Work request => Output the records that follow exactly as they are written.

Information provided =>

Content starts

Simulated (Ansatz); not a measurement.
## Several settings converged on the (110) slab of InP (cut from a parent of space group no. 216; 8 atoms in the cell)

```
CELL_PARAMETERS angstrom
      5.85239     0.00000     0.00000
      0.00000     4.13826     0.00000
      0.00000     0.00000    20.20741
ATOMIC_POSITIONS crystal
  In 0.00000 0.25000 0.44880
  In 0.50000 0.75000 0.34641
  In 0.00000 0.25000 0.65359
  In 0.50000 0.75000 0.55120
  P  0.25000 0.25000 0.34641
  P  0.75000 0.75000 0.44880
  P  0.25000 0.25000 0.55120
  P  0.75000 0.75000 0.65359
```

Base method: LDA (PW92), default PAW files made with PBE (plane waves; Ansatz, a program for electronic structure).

Content ends

Exercise response =>
Simulated (Ansatz); not a measurement.
## Several settings converged on the (110) slab of InP (cut from a parent of space group no. 216; 8 atoms in the cell)

```
CELL_PARAMETERS angstrom
      5.85239     0.00000     0.00000
      0.00000     4.13826     0.00000
      0.00000     0.00000    20.20741
ATOMIC_POSITIONS crystal
  In 0.00000 0.25000 0.44880
  In 0.50000 0.75000 0.34641
  In 0.00000 0.25000 0.65359
  In 0.50000 0.75000 0.55120
  P  0.25000 0.25000 0.34641
  P  0.75000 0.75000 0.44880
  P  0.25000 0.25000 0.55120
  P  0.75000 0.75000 0.65359
```

Base method: LDA (PW92), default PAW files made with PBE (plane waves; Ansatz, a program for electronic structure).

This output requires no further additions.